◆ **Material provided**:
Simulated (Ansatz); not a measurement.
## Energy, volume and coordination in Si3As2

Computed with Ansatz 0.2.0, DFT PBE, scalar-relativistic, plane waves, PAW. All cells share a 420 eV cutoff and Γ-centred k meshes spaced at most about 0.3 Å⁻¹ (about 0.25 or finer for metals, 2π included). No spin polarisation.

◆ **Work instruction**:
Each entry, from start to finish, must be restated exactly.

◆ **Written response**:
Simulated (Ansatz); not a measurement.
## Energy, volume and coordination in Si3As2

Computed with Ansatz 0.2.0, DFT PBE, scalar-relativistic, plane waves, PAW. All cells share a 420 eV cutoff and Γ-centred k meshes spaced at most about 0.3 Å⁻¹ (about 0.25 or finer for metals, 2π included). No spin polarisation.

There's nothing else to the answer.